● ● ● ● ●
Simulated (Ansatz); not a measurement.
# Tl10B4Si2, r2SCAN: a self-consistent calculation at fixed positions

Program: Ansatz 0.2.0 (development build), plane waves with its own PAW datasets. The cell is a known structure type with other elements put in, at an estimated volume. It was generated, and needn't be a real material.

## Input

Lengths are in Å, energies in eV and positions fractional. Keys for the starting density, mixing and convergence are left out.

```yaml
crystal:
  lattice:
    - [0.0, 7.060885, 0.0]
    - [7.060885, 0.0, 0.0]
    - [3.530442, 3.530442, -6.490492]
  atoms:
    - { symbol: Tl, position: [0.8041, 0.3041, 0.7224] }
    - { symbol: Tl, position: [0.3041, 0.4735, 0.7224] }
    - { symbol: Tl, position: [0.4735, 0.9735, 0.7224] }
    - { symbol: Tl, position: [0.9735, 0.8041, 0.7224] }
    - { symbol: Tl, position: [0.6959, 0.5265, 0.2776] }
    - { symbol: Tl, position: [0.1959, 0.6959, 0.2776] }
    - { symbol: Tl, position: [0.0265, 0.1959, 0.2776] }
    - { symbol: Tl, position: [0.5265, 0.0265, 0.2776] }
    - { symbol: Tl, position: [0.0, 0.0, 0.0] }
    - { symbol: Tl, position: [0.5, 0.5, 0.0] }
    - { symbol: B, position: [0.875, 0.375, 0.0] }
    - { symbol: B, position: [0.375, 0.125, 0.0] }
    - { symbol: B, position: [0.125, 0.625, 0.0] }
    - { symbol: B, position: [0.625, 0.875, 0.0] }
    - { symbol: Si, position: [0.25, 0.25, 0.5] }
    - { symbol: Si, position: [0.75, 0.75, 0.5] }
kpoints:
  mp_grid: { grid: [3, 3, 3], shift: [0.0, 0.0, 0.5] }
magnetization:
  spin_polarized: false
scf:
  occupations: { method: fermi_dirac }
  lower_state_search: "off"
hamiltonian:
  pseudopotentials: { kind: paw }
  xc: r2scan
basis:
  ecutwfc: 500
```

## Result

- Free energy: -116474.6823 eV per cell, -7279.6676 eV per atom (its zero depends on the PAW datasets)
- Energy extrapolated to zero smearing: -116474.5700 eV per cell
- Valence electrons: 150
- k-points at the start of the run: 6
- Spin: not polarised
● ● ● ● ●

## Action item
Nothing but an exact copy of the lines from the start of the entries through the line containing "- k-points at the start of the run: 6" belongs in the response.

## Answer area
Simulated (Ansatz); not a measurement.
# Tl10B4Si2, r2SCAN: a self-consistent calculation at fixed positions

Program: Ansatz 0.2.0 (development build), plane waves with its own PAW datasets. The cell is a known structure type with other elements put in, at an estimated volume. It was generated, and needn't be a real material.

## Input

Lengths are in Å, energies in eV and positions fractional. Keys for the starting density, mixing and convergence are left out.

```yaml
crystal:
  lattice:
    - [0.0, 7.060885, 0.0]
    - [7.060885, 0.0, 0.0]
    - [3.530442, 3.530442, -6.490492]
  atoms:
    - { symbol: Tl, position: [0.8041, 0.3041, 0.7224] }
    - { symbol: Tl, position: [0.3041, 0.4735, 0.7224] }
    - { symbol: Tl, position: [0.4735, 0.9735, 0.7224] }
    - { symbol: Tl, position: [0.9735, 0.8041, 0.7224] }
    - { symbol: Tl, position: [0.6959, 0.5265, 0.2776] }
    - { symbol: Tl, position: [0.1959, 0.6959, 0.2776] }
    - { symbol: Tl, position: [0.0265, 0.1959, 0.2776] }
    - { symbol: Tl, position: [0.5265, 0.0265, 0.2776] }
    - { symbol: Tl, position: [0.0, 0.0, 0.0] }
    - { symbol: Tl, position: [0.5, 0.5, 0.0] }
    - { symbol: B, position: [0.875, 0.375, 0.0] }
    - { symbol: B, position: [0.375, 0.125, 0.0] }
    - { symbol: B, position: [0.125, 0.625, 0.0] }
    - { symbol: B, position: [0.625, 0.875, 0.0] }
    - { symbol: Si, position: [0.25, 0.25, 0.5] }
    - { symbol: Si, position: [0.75, 0.75, 0.5] }
kpoints:
  mp_grid: { grid: [3, 3, 3], shift: [0.0, 0.0, 0.5] }
magnetization:
  spin_polarized: false
scf:
  occupations: { method: fermi_dirac }
  lower_state_search: "off"
hamiltonian:
  pseudopotentials: { kind: paw }
  xc: r2scan
basis:
  ecutwfc: 500
```

## Result

- Free energy: -116474.6823 eV per cell, -7279.6676 eV per atom (its zero depends on the PAW datasets)
- Energy extrapolated to zero smearing: -116474.5700 eV per cell
- Valence electrons: 150
- k-points at the start of the run: 6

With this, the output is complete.